RECORD EXTRACTS:
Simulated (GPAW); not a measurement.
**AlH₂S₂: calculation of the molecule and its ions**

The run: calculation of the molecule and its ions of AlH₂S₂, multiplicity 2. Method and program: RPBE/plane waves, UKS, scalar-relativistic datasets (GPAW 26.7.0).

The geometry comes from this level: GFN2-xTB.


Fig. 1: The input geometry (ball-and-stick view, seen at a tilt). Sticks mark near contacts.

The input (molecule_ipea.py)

WORK REQUEST:
Lines from the start of the entries through the one containing "Fig. 1: The" are to be set down again exactly, both ends included.

WRITTEN RESPONSE:
Simulated (GPAW); not a measurement.
**AlH₂S₂: calculation of the molecule and its ions**

The run: calculation of the molecule and its ions of AlH₂S₂, multiplicity 2. Method and program: RPBE/plane waves, UKS, scalar-relativistic datasets (GPAW 26.7.0).

The geometry comes from this level: GFN2-xTB.


Fig. 1: The input geometry (ball-and-stick view, seen at a tilt). Sticks mark near contacts.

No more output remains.